◆ **Work order**:
Retype all of the entries exactly as they appear.

◆ **Stored data**:
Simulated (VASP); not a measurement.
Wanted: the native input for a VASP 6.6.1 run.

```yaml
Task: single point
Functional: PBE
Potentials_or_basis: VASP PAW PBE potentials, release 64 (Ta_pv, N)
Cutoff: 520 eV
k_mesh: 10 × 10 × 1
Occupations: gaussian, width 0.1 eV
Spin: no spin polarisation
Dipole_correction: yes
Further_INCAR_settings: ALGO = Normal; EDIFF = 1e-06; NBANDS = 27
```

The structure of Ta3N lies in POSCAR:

◆ **Exercise answer**:
Simulated (VASP); not a measurement.
Wanted: the native input for a VASP 6.6.1 run.

```yaml
Task: single point
Functional: PBE
Potentials_or_basis: VASP PAW PBE potentials, release 64 (Ta_pv, N)
Cutoff: 520 eV
k_mesh: 10 × 10 × 1
Occupations: gaussian, width 0.1 eV
Spin: no spin polarisation
Dipole_correction: yes
Further_INCAR_settings: ALGO = Normal; EDIFF = 1e-06; NBANDS = 27
```

The structure of Ta3N lies in POSCAR:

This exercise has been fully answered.